▶ ACTIVITY
The expected output is exactly the lines below, starting at the line with "1.14 | 0.00 | 0.00 |" and ending at the line with "(1) Direct: the", both included; no other line belongs in it.

▶ DATASET RECORDS
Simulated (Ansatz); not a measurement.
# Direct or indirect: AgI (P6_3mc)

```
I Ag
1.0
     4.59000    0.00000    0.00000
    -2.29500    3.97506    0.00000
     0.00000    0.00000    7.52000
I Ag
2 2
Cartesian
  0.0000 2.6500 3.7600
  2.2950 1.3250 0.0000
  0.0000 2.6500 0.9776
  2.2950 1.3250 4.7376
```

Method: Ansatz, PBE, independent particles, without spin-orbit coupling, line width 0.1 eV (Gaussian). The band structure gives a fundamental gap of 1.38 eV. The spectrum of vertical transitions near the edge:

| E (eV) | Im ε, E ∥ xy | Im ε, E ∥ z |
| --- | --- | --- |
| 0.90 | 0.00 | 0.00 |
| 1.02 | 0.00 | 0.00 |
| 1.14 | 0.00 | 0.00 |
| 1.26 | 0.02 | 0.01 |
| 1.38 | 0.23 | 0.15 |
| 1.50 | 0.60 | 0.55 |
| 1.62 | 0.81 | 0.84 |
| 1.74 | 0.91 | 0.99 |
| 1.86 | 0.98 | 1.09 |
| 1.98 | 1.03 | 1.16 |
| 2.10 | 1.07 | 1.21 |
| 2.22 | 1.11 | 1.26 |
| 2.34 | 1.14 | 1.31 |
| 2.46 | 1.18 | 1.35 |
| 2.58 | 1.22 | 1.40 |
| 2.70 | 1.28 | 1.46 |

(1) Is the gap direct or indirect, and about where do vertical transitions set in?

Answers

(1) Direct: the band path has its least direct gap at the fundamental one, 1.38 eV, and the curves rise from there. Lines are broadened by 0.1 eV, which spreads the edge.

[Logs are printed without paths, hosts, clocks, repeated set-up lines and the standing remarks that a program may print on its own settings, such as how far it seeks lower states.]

▶ TASK SOLUTION
| 1.14 | 0.00 | 0.00 |
| 1.26 | 0.02 | 0.01 |
| 1.38 | 0.23 | 0.15 |
| 1.50 | 0.60 | 0.55 |
| 1.62 | 0.81 | 0.84 |
| 1.74 | 0.91 | 0.99 |
| 1.86 | 0.98 | 1.09 |
| 1.98 | 1.03 | 1.16 |
| 2.10 | 1.07 | 1.21 |
| 2.22 | 1.11 | 1.26 |
| 2.34 | 1.14 | 1.31 |
| 2.46 | 1.18 | 1.35 |
| 2.58 | 1.22 | 1.40 |
| 2.70 | 1.28 | 1.46 |

(1) Is the gap direct or indirect, and about where do vertical transitions set in?

Answers

(1) Direct: the band path has its least direct gap at the fundamental one, 1.38 eV, and the curves rise from there. Lines are broadened by 0.1 eV, which spreads the edge.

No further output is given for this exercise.